◆ ASSIGNMENT
Could you reproduce all of these records exactly?

◆ GIVEN RECORDS
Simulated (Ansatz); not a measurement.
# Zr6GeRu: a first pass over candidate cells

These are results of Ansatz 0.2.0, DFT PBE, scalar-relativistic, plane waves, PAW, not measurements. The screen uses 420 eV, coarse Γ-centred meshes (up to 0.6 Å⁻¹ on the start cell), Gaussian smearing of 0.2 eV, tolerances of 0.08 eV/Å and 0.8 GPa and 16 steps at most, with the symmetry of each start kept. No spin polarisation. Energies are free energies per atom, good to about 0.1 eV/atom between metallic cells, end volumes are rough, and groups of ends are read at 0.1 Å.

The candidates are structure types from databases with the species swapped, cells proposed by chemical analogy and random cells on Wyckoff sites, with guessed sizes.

◆ TASK RESULT
Simulated (Ansatz); not a measurement.
# Zr6GeRu: a first pass over candidate cells

These are results of Ansatz 0.2.0, DFT PBE, scalar-relativistic, plane waves, PAW, not measurements. The screen uses 420 eV, coarse Γ-centred meshes (up to 0.6 Å⁻¹ on the start cell), Gaussian smearing of 0.2 eV, tolerances of 0.08 eV/Å and 0.8 GPa and 16 steps at most, with the symmetry of each start kept. No spin polarisation. Energies are free energies per atom, good to about 0.1 eV/atom between metallic cells, end volumes are rough, and groups of ends are read at 0.1 Å.

The candidates are structure types from databases with the species swapped, cells proposed by chemical analogy and random cells on Wyckoff sites, with guessed sizes.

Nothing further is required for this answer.